» **Brief**
Your answer must match the data word for word.

» **The data**
§ §

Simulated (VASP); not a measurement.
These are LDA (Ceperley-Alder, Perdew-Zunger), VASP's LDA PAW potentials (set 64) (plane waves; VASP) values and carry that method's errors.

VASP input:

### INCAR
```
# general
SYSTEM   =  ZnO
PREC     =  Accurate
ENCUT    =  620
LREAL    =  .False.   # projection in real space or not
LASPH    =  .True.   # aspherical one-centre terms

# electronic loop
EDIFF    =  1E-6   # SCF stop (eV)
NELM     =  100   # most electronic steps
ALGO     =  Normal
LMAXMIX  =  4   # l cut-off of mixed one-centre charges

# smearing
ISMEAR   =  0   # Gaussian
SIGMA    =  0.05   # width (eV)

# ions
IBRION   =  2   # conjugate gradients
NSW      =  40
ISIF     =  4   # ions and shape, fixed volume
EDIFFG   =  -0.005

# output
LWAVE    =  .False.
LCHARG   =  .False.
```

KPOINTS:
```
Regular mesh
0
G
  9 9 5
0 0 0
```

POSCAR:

§ §

» **Worked solution**
Simulated (VASP); not a measurement.
These are LDA (Ceperley-Alder, Perdew-Zunger), VASP's LDA PAW potentials (set 64) (plane waves; VASP) values and carry that method's errors.

VASP input:

### INCAR
```
# general
SYSTEM   =  ZnO
PREC     =  Accurate
ENCUT    =  620
LREAL    =  .False.   # projection in real space or not
LASPH    =  .True.   # aspherical one-centre terms

# electronic loop
EDIFF    =  1E-6   # SCF stop (eV)
NELM     =  100   # most electronic steps
ALGO     =  Normal
LMAXMIX  =  4   # l cut-off of mixed one-centre charges

# smearing
ISMEAR   =  0   # Gaussian
SIGMA    =  0.05   # width (eV)

# ions
IBRION   =  2   # conjugate gradients
NSW      =  40
ISIF     =  4   # ions and shape, fixed volume
EDIFFG   =  -0.005

# output
LWAVE    =  .False.
LCHARG   =  .False.
```

KPOINTS:
```
Regular mesh
0
G
  9 9 5
0 0 0
```

POSCAR:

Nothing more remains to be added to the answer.